> [LISTED RECORDS]
/---

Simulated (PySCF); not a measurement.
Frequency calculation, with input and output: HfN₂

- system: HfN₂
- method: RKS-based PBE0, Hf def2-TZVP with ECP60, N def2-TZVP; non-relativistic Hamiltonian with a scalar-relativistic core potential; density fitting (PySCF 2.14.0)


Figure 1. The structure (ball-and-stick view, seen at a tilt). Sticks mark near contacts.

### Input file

\---

> [ASSIGNMENT]
Copy every line that appears above, with each word kept as it is.

> [RESPONSE AREA]
Simulated (PySCF); not a measurement.
Frequency calculation, with input and output: HfN₂

- system: HfN₂
- method: RKS-based PBE0, Hf def2-TZVP with ECP60, N def2-TZVP; non-relativistic Hamiltonian with a scalar-relativistic core potential; density fitting (PySCF 2.14.0)


Figure 1. The structure (ball-and-stick view, seen at a tilt). Sticks mark near contacts.

### Input file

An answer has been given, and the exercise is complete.